In the listing below, the line containing "An input for" marks the end; copy exactly every line from the first through that one.

======== DATA EXTRACTS

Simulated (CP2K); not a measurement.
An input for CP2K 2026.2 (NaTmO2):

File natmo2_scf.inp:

================

__EXERCISE RESPONSE__:
Simulated (CP2K); not a measurement.
An input for CP2K 2026.2 (NaTmO2):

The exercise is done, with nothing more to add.